▶ Brief: From the entries below, please output exactly the lines starting at the one containing "### Which arrow" and ending at the one containing "D. The dipole", both included.

▶ The data:
::::::::::

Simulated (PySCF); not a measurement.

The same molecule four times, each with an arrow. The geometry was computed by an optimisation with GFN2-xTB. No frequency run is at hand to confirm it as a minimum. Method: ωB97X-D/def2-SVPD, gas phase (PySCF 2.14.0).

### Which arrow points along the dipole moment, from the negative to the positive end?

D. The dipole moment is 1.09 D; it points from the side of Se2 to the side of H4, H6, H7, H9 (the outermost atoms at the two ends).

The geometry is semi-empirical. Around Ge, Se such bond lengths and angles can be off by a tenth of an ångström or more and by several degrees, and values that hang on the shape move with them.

::::::::::

▶ Task solution:
### Which arrow points along the dipole moment, from the negative to the positive end?

D. The dipole moment is 1.09 D; it points from the side of Se2 to the side of H4, H6, H7, H9 (the outermost atoms at the two ends).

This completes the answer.